══ Data extracts

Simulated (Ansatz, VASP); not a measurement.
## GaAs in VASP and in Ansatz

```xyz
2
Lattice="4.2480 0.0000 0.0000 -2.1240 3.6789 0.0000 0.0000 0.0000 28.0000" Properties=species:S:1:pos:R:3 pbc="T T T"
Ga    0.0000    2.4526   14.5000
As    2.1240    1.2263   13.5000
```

════

● Brief:
Quote the entire listing above exactly.

● Exercise answer:
Simulated (Ansatz, VASP); not a measurement.
## GaAs in VASP and in Ansatz

```xyz
2
Lattice="4.2480 0.0000 0.0000 -2.1240 3.6789 0.0000 0.0000 0.0000 28.0000" Properties=species:S:1:pos:R:3 pbc="T T T"
Ga    0.0000    2.4526   14.5000
As    2.1240    1.2263   13.5000
```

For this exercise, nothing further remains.